• [WORK ITEM]: The expected result is the material below, reproduced exactly from its first line through the line containing "tblite 0.8.0 and".

• [ENTRIES PROVIDED]:
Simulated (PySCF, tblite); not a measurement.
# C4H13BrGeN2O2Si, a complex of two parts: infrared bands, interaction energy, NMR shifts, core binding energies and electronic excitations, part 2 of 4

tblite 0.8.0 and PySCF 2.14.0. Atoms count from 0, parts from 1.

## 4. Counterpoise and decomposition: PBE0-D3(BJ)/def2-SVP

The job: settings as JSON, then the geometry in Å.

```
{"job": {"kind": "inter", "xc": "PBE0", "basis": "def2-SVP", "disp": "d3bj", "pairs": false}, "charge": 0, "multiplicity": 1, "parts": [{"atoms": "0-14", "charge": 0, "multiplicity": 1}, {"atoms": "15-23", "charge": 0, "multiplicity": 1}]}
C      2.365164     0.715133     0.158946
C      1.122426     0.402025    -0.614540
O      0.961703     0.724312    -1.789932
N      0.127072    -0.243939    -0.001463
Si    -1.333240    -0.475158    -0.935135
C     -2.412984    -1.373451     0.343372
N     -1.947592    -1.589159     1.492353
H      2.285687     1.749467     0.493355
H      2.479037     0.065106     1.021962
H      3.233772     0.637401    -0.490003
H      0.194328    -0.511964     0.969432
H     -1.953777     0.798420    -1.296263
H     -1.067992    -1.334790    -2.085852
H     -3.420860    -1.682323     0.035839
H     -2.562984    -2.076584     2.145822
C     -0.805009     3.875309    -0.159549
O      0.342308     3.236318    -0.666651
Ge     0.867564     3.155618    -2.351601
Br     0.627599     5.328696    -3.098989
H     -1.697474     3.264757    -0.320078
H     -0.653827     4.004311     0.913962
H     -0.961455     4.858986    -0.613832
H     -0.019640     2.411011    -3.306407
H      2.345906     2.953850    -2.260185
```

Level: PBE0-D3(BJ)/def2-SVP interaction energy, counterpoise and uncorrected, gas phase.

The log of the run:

• [RESPONSE BOX]:
Simulated (PySCF, tblite); not a measurement.
# C4H13BrGeN2O2Si, a complex of two parts: infrared bands, interaction energy, NMR shifts, core binding energies and electronic excitations, part 2 of 4

tblite 0.8.0 and PySCF 2.14.0. Atoms count from 0, parts from 1.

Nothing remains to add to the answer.